● **ACTION ITEM**
Transcribe the listing word for word. Begin at its first line and end with the line containing "- PBEsol (Ansatz, a".

────
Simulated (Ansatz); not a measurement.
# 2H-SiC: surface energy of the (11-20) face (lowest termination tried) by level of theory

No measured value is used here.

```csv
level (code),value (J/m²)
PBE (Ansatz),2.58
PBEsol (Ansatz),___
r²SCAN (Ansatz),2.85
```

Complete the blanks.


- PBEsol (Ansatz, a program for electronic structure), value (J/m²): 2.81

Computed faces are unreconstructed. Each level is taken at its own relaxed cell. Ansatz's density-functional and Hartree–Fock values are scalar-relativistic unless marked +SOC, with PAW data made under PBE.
────

● **WRITTEN ANSWER**
Simulated (Ansatz); not a measurement.
# 2H-SiC: surface energy of the (11-20) face (lowest termination tried) by level of theory

No measured value is used here.

```csv
level (code),value (J/m²)
PBE (Ansatz),2.58
PBEsol (Ansatz),___
r²SCAN (Ansatz),2.85
```

Complete the blanks.


- PBEsol (Ansatz, a program for electronic structure), value (J/m²): 2.81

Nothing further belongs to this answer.